*Data for analysis*:
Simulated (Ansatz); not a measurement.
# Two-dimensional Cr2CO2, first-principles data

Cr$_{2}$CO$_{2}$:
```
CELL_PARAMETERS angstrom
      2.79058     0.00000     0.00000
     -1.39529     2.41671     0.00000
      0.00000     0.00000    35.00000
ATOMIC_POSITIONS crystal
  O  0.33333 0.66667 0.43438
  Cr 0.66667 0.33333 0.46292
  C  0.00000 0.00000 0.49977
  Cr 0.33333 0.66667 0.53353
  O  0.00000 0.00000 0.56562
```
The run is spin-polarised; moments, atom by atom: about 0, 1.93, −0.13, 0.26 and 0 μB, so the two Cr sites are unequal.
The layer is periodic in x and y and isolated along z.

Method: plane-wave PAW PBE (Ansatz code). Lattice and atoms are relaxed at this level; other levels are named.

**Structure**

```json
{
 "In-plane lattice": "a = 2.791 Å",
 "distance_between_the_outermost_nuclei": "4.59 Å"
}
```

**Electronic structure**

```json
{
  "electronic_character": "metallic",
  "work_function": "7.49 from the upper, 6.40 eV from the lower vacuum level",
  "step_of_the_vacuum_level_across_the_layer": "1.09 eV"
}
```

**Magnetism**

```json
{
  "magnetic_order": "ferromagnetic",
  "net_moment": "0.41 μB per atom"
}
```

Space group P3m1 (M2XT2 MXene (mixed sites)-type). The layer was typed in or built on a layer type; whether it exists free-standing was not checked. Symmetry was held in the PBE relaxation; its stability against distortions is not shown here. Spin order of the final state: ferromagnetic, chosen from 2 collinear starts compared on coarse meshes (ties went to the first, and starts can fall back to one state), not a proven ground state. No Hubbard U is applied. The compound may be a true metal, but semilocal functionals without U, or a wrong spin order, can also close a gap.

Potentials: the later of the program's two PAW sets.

*Work request*: The first line of the entries, the line with "Space group P3m1", and every line between them should be retyped exactly, and nothing else.

*Response*:
Simulated (Ansatz); not a measurement.
# Two-dimensional Cr2CO2, first-principles data

Cr$_{2}$CO$_{2}$:
```
CELL_PARAMETERS angstrom
      2.79058     0.00000     0.00000
     -1.39529     2.41671     0.00000
      0.00000     0.00000    35.00000
ATOMIC_POSITIONS crystal
  O  0.33333 0.66667 0.43438
  Cr 0.66667 0.33333 0.46292
  C  0.00000 0.00000 0.49977
  Cr 0.33333 0.66667 0.53353
  O  0.00000 0.00000 0.56562
```
The run is spin-polarised; moments, atom by atom: about 0, 1.93, −0.13, 0.26 and 0 μB, so the two Cr sites are unequal.
The layer is periodic in x and y and isolated along z.

Method: plane-wave PAW PBE (Ansatz code). Lattice and atoms are relaxed at this level; other levels are named.

**Structure**

```json
{
 "In-plane lattice": "a = 2.791 Å",
 "distance_between_the_outermost_nuclei": "4.59 Å"
}
```

**Electronic structure**

```json
{
  "electronic_character": "metallic",
  "work_function": "7.49 from the upper, 6.40 eV from the lower vacuum level",
  "step_of_the_vacuum_level_across_the_layer": "1.09 eV"
}
```

**Magnetism**

```json
{
  "magnetic_order": "ferromagnetic",
  "net_moment": "0.41 μB per atom"
}
```

Space group P3m1 (M2XT2 MXene (mixed sites)-type). The layer was typed in or built on a layer type; whether it exists free-standing was not checked. Symmetry was held in the PBE relaxation; its stability against distortions is not shown here. Spin order of the final state: ferromagnetic, chosen from 2 collinear starts compared on coarse meshes (ties went to the first, and starts can fall back to one state), not a proven ground state. No Hubbard U is applied. The compound may be a true metal, but semilocal functionals without U, or a wrong spin order, can also close a gap.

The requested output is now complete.